▶ _RECORD EXCERPTS_
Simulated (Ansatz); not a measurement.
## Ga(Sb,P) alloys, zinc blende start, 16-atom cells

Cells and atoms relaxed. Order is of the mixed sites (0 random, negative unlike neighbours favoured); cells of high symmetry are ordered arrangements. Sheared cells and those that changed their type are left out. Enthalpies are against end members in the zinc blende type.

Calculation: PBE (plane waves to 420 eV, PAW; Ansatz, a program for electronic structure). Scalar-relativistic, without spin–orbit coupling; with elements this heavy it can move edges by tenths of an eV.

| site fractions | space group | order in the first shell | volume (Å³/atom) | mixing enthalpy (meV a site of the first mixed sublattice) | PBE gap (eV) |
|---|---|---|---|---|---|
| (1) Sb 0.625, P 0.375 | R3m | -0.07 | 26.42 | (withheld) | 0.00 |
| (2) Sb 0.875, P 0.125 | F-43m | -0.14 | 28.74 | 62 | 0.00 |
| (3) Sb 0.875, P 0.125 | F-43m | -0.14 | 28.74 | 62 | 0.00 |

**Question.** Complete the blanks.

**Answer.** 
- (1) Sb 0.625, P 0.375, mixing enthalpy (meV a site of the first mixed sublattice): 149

▶ _REQUIRED ACTION_
Reprint the data above from the opening line to the line holding "Calculation: PBE (plane", inclusive, and nothing else.

▶ _TASK OUTPUT_
Simulated (Ansatz); not a measurement.
## Ga(Sb,P) alloys, zinc blende start, 16-atom cells

Cells and atoms relaxed. Order is of the mixed sites (0 random, negative unlike neighbours favoured); cells of high symmetry are ordered arrangements. Sheared cells and those that changed their type are left out. Enthalpies are against end members in the zinc blende type.

Calculation: PBE (plane waves to 420 eV, PAW; Ansatz, a program for electronic structure). Scalar-relativistic, without spin–orbit coupling; with elements this heavy it can move edges by tenths of an eV.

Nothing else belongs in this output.